(Supplied information begins)

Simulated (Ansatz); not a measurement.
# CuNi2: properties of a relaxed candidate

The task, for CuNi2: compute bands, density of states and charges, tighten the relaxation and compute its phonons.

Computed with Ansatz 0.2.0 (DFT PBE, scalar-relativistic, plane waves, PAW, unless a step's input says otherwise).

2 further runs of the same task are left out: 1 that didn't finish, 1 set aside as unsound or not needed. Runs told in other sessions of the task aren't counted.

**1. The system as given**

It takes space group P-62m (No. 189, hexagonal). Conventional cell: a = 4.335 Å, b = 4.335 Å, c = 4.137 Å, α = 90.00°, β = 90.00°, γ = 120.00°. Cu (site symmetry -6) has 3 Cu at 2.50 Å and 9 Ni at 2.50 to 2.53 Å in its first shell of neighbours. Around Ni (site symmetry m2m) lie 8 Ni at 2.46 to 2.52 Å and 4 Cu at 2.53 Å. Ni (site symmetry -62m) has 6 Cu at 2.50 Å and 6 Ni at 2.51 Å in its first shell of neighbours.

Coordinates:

(Supplied information ends)

> Work task: Retype the entries above exactly, but only from the line containing "Computed with Ansatz" through the line containing "It takes space", both included.

> Task result:
Computed with Ansatz 0.2.0 (DFT PBE, scalar-relativistic, plane waves, PAW, unless a step's input says otherwise).

2 further runs of the same task are left out: 1 that didn't finish, 1 set aside as unsound or not needed. Runs told in other sessions of the task aren't counted.

**1. The system as given**

It takes space group P-62m (No. 189, hexagonal). Conventional cell: a = 4.335 Å, b = 4.335 Å, c = 4.137 Å, α = 90.00°, β = 90.00°, γ = 120.00°. Cu (site symmetry -6) has 3 Cu at 2.50 Å and 9 Ni at 2.50 to 2.53 Å in its first shell of neighbours. Around Ni (site symmetry m2m) lie 8 Ni at 2.46 to 2.52 Å and 4 Cu at 2.53 Å. Ni (site symmetry -62m) has 6 Cu at 2.50 Å and 6 Ni at 2.51 Å in its first shell of neighbours.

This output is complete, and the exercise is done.